## Provided information:
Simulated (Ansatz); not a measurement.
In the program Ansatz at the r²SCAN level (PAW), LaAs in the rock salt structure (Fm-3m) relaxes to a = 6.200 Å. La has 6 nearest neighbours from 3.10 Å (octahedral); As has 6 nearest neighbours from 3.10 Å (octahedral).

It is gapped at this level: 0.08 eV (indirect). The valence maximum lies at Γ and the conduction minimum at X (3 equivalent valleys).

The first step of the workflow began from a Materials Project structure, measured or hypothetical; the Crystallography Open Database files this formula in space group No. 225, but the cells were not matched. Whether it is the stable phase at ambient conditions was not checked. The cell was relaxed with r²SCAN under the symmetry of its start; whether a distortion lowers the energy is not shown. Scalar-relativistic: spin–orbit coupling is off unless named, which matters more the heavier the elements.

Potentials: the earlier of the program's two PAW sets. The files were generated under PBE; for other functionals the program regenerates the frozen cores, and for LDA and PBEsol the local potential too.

## Action item:
Looking at the material above, please copy exactly every line from its first line through the line containing "It is gapped", with both ends included and nothing else.

## Exercise result:
Simulated (Ansatz); not a measurement.
In the program Ansatz at the r²SCAN level (PAW), LaAs in the rock salt structure (Fm-3m) relaxes to a = 6.200 Å. La has 6 nearest neighbours from 3.10 Å (octahedral); As has 6 nearest neighbours from 3.10 Å (octahedral).

It is gapped at this level: 0.08 eV (indirect). The valence maximum lies at Γ and the conduction minimum at X (3 equivalent valleys).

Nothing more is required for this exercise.